Work instruction ::
Print the lines of the data, starting with the first, up to and including the line where "## NaGeF3 (model" appears.

Data under study ::
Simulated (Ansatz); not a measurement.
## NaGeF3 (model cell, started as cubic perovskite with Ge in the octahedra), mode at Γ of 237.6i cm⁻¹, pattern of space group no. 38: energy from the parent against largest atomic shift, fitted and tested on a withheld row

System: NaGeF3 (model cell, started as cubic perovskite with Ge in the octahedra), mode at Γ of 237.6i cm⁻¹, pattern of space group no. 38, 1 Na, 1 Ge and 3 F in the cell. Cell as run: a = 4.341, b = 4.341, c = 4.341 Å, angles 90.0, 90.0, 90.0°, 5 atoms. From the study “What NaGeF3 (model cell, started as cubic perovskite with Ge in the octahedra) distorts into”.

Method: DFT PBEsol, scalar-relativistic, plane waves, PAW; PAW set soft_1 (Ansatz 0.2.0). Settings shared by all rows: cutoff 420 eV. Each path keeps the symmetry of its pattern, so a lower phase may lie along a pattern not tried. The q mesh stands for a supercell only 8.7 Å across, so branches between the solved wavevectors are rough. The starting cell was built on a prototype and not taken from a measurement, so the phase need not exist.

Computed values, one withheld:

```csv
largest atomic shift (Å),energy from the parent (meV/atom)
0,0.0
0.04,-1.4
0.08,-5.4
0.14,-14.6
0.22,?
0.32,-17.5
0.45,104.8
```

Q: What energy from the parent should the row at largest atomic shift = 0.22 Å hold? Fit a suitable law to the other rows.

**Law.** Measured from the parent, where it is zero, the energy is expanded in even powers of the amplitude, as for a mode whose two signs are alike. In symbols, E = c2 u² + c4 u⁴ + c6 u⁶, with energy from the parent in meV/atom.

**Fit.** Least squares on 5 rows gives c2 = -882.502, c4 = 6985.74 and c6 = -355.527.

Response box ::
Simulated (Ansatz); not a measurement.
## NaGeF3 (model cell, started as cubic perovskite with Ge in the octahedra), mode at Γ of 237.6i cm⁻¹, pattern of space group no. 38: energy from the parent against largest atomic shift, fitted and tested on a withheld row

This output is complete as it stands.